• **Recorded data**:
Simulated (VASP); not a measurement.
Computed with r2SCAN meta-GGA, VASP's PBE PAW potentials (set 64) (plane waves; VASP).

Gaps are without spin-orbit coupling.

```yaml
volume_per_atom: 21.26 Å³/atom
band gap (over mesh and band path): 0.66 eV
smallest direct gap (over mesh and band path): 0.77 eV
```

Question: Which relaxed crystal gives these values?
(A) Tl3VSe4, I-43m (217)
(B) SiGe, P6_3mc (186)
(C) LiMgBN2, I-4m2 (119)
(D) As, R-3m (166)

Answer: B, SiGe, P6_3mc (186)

• **Brief**: Output the data exactly, from the first line through the line that holds "(D) As, R-3m (166)", so that no later line appears.

• **Written answer**:
Simulated (VASP); not a measurement.
Computed with r2SCAN meta-GGA, VASP's PBE PAW potentials (set 64) (plane waves; VASP).

Gaps are without spin-orbit coupling.

```yaml
volume_per_atom: 21.26 Å³/atom
band gap (over mesh and band path): 0.66 eV
smallest direct gap (over mesh and band path): 0.77 eV
```

Question: Which relaxed crystal gives these values?
(A) Tl3VSe4, I-43m (217)
(B) SiGe, P6_3mc (186)
(C) LiMgBN2, I-4m2 (119)
(D) As, R-3m (166)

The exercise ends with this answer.